*** Opening Records supplied ***

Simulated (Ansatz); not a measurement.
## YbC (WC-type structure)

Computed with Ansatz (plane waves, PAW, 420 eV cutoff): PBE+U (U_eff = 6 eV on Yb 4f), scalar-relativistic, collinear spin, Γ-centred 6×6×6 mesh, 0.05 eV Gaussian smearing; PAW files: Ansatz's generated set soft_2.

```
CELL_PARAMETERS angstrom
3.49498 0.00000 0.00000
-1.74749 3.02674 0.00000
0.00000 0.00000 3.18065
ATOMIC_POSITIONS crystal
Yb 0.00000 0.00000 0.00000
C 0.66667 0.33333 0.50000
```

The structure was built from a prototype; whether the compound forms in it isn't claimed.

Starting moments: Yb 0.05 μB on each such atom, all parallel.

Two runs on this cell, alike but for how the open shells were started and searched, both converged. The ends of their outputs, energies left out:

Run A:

*** Closing Records supplied ***

### Requirement
Start at the first line of the entries and stop at the line that contains "Computed with Ansatz". Repeat every line in that span exactly, and nothing beyond it.

### Result
Simulated (Ansatz); not a measurement.
## YbC (WC-type structure)

Computed with Ansatz (plane waves, PAW, 420 eV cutoff): PBE+U (U_eff = 6 eV on Yb 4f), scalar-relativistic, collinear spin, Γ-centred 6×6×6 mesh, 0.05 eV Gaussian smearing; PAW files: Ansatz's generated set soft_2.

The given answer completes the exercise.